Action item:
Copy exactly, please, each line of the data below until the line that contains "Aim: compute the" has been copied, beginning at the top.

(Dataset Opens)

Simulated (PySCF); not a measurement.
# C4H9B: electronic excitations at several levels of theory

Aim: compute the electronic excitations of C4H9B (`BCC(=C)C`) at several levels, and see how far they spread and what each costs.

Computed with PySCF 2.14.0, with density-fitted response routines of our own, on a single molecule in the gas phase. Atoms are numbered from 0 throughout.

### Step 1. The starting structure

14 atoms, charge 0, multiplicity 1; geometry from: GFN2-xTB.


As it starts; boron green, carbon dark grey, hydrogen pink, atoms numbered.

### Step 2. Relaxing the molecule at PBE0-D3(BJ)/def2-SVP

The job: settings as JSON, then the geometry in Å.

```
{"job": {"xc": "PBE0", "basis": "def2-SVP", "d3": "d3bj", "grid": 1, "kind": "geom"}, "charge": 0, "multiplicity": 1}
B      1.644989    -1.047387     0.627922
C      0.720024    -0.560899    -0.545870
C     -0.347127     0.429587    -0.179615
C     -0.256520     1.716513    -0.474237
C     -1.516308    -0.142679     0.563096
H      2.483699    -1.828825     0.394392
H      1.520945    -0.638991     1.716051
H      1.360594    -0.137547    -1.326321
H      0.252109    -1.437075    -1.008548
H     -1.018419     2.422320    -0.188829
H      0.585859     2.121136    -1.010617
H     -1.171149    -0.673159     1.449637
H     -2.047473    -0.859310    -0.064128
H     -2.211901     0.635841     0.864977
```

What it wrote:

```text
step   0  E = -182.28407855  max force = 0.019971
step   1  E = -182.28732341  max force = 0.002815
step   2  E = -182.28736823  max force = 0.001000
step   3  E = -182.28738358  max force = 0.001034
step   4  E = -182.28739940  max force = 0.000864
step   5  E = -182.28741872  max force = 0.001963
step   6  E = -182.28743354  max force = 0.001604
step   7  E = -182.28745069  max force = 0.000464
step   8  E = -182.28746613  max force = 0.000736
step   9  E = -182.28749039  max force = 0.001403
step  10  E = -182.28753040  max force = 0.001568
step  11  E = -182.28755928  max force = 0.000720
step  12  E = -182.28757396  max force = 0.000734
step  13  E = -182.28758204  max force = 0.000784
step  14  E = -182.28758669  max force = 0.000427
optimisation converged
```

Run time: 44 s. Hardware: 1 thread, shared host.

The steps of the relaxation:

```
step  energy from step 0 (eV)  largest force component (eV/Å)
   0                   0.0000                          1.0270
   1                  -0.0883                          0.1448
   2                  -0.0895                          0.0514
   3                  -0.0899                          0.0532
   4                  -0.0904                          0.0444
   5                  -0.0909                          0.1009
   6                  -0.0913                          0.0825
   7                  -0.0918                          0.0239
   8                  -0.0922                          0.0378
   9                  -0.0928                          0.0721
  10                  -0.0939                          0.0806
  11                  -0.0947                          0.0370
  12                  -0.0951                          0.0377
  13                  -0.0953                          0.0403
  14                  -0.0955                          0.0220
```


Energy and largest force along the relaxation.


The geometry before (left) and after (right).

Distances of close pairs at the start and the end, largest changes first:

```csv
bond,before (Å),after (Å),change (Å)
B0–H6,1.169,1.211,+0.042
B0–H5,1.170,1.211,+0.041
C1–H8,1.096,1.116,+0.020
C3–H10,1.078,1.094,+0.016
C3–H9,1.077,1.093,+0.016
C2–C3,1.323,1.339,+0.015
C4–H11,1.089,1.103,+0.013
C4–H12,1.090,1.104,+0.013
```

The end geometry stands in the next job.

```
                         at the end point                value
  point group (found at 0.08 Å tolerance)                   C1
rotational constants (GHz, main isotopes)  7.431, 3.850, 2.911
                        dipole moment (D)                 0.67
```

(Dataset Closes)

Your solution:
Simulated (PySCF); not a measurement.
# C4H9B: electronic excitations at several levels of theory

Aim: compute the electronic excitations of C4H9B (`BCC(=C)C`) at several levels, and see how far they spread and what each costs.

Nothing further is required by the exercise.